# RECORDED INFORMATION
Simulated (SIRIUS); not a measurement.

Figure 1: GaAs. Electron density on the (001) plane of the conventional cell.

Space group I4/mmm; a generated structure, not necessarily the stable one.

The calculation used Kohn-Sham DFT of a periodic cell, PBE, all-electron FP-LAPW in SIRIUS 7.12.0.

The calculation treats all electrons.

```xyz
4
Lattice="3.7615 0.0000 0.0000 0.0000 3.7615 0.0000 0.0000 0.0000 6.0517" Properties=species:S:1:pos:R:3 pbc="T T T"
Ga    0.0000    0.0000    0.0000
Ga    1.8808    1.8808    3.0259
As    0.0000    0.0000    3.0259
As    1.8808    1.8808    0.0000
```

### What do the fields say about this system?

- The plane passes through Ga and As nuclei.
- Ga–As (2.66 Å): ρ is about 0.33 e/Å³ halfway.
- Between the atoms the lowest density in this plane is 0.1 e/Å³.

# WORK ITEM
Give the lines of the material above again, exactly, from its first line through the line that contains "- Ga–As (2.66" and no further.

# RESPONSE
Simulated (SIRIUS); not a measurement.

Figure 1: GaAs. Electron density on the (001) plane of the conventional cell.

Space group I4/mmm; a generated structure, not necessarily the stable one.

The calculation used Kohn-Sham DFT of a periodic cell, PBE, all-electron FP-LAPW in SIRIUS 7.12.0.

The calculation treats all electrons.

```xyz
4
Lattice="3.7615 0.0000 0.0000 0.0000 3.7615 0.0000 0.0000 0.0000 6.0517" Properties=species:S:1:pos:R:3 pbc="T T T"
Ga    0.0000    0.0000    0.0000
Ga    1.8808    1.8808    3.0259
As    0.0000    0.0000    3.0259
As    1.8808    1.8808    0.0000
```

### What do the fields say about this system?

- The plane passes through Ga and As nuclei.
- Ga–As (2.66 Å): ρ is about 0.33 e/Å³ halfway.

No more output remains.